**Assigned task**:
Nothing in the records should be left out; transcribe them exactly.

=== Section Start ===

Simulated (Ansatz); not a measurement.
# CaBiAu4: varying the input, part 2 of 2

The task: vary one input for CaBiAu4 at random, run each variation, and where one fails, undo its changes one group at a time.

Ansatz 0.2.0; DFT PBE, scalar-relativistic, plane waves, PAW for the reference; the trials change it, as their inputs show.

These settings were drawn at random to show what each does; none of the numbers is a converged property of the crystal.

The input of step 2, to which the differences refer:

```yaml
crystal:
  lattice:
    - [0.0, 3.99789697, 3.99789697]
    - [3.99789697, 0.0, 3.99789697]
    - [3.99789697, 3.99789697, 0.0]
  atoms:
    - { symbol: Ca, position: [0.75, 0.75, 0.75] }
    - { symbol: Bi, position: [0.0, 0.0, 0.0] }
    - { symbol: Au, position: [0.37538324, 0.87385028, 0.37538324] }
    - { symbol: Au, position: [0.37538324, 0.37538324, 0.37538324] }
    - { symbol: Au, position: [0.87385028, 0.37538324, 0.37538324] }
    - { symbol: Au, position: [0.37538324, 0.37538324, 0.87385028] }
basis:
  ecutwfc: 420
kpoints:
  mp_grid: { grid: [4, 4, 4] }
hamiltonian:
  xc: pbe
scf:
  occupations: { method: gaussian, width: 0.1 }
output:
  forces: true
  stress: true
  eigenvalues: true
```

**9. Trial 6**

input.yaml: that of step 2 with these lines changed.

=== Section End ===

**Task answer**:
Simulated (Ansatz); not a measurement.
# CaBiAu4: varying the input, part 2 of 2

The task: vary one input for CaBiAu4 at random, run each variation, and where one fails, undo its changes one group at a time.

Ansatz 0.2.0; DFT PBE, scalar-relativistic, plane waves, PAW for the reference; the trials change it, as their inputs show.

These settings were drawn at random to show what each does; none of the numbers is a converged property of the crystal.

The input of step 2, to which the differences refer:

```yaml
crystal:
  lattice:
    - [0.0, 3.99789697, 3.99789697]
    - [3.99789697, 0.0, 3.99789697]
    - [3.99789697, 3.99789697, 0.0]
  atoms:
    - { symbol: Ca, position: [0.75, 0.75, 0.75] }
    - { symbol: Bi, position: [0.0, 0.0, 0.0] }
    - { symbol: Au, position: [0.37538324, 0.87385028, 0.37538324] }
    - { symbol: Au, position: [0.37538324, 0.37538324, 0.37538324] }
    - { symbol: Au, position: [0.87385028, 0.37538324, 0.37538324] }
    - { symbol: Au, position: [0.37538324, 0.37538324, 0.87385028] }
basis:
  ecutwfc: 420
kpoints:
  mp_grid: { grid: [4, 4, 4] }
hamiltonian:
  xc: pbe
scf:
  occupations: { method: gaussian, width: 0.1 }
output:
  forces: true
  stress: true
  eigenvalues: true
```

**9. Trial 6**

input.yaml: that of step 2 with these lines changed.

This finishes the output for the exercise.